....................
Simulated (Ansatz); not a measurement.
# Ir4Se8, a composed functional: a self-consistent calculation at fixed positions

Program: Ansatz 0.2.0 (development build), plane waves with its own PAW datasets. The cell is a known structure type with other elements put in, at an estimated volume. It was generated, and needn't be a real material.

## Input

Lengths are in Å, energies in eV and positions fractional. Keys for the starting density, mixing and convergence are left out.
....................

> _Work item_
Each record should be transcribed exactly as it was written.

> _Answer area_
Simulated (Ansatz); not a measurement.
# Ir4Se8, a composed functional: a self-consistent calculation at fixed positions

Program: Ansatz 0.2.0 (development build), plane waves with its own PAW datasets. The cell is a known structure type with other elements put in, at an estimated volume. It was generated, and needn't be a real material.

## Input

Lengths are in Å, energies in eV and positions fractional. Keys for the starting density, mixing and convergence are left out.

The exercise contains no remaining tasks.